*Activity*: Repeat exactly, and only, the lines of the entries below from the one with "Potentials or basis: Ansatz PAW." through the one with "Q: Diagnose the run.", both ends included.

○ ○ ○ ○ ○

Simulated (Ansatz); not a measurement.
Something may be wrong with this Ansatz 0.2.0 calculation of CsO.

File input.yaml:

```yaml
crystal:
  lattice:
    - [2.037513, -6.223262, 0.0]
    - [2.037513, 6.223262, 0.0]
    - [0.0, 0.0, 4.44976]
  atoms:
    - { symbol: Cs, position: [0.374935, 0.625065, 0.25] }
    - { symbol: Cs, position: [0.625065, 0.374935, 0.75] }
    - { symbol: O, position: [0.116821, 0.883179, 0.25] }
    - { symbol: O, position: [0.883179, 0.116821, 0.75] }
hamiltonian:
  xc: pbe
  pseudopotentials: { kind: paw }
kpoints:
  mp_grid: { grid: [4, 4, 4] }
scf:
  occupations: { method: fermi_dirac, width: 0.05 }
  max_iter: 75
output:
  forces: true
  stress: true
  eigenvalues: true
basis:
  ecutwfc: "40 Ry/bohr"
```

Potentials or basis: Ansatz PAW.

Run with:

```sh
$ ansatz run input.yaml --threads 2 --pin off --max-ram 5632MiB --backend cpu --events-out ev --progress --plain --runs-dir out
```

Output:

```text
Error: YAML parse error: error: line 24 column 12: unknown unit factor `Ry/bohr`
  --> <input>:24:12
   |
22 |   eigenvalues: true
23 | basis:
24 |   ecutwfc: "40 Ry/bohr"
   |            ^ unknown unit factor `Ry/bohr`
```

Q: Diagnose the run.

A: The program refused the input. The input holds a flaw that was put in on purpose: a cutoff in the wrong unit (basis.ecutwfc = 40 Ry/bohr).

○ ○ ○ ○ ○

*Exercise output*:
Potentials or basis: Ansatz PAW.

Run with:

```sh
$ ansatz run input.yaml --threads 2 --pin off --max-ram 5632MiB --backend cpu --events-out ev --progress --plain --runs-dir out
```

Output:

```text
Error: YAML parse error: error: line 24 column 12: unknown unit factor `Ry/bohr`
  --> <input>:24:12
   |
22 |   eigenvalues: true
23 | basis:
24 |   ecutwfc: "40 Ry/bohr"
   |            ^ unknown unit factor `Ry/bohr`
```

Q: Diagnose the run.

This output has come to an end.